• **Dataset**:
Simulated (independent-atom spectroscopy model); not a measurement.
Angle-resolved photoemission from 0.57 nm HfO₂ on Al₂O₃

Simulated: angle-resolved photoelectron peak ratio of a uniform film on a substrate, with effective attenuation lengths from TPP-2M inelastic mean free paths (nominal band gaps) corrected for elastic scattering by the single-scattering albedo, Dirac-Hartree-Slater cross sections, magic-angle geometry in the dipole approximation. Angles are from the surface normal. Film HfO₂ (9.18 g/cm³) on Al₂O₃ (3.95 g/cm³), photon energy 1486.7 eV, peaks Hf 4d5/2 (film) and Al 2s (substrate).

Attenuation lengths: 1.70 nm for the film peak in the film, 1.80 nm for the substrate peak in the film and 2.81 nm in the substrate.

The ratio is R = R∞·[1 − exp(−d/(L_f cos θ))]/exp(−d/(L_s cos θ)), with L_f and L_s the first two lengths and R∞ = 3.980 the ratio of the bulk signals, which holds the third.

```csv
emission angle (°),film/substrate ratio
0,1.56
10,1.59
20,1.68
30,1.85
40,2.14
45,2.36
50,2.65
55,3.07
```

• **Work instruction**: Output all lines from the beginning of the data up to the line holding "Simulated: angle-resolved photoelectron", that line included, exactly as written.

• **Reply**:
Simulated (independent-atom spectroscopy model); not a measurement.
Angle-resolved photoemission from 0.57 nm HfO₂ on Al₂O₃

Simulated: angle-resolved photoelectron peak ratio of a uniform film on a substrate, with effective attenuation lengths from TPP-2M inelastic mean free paths (nominal band gaps) corrected for elastic scattering by the single-scattering albedo, Dirac-Hartree-Slater cross sections, magic-angle geometry in the dipole approximation. Angles are from the surface normal. Film HfO₂ (9.18 g/cm³) on Al₂O₃ (3.95 g/cm³), photon energy 1486.7 eV, peaks Hf 4d5/2 (film) and Al 2s (substrate).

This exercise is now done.